*** Opening Records provided ***
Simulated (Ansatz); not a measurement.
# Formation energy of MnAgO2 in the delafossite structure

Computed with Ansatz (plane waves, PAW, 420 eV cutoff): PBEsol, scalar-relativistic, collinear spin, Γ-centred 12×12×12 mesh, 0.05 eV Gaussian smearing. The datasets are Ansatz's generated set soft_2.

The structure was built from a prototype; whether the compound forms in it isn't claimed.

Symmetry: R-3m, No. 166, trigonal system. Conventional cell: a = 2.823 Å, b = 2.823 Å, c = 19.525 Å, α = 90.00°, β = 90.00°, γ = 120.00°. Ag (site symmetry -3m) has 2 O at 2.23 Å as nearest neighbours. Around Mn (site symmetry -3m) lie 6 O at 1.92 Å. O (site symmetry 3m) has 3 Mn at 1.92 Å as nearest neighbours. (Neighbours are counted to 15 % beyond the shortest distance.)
*** Closing Records provided ***

◆ Requirement ◆
The lines running from the start of the data through the one that contains "The structure was" should be reproduced exactly, and only those.

◆ Written reply ◆
Simulated (Ansatz); not a measurement.
# Formation energy of MnAgO2 in the delafossite structure

Computed with Ansatz (plane waves, PAW, 420 eV cutoff): PBEsol, scalar-relativistic, collinear spin, Γ-centred 12×12×12 mesh, 0.05 eV Gaussian smearing. The datasets are Ansatz's generated set soft_2.

The structure was built from a prototype; whether the compound forms in it isn't claimed.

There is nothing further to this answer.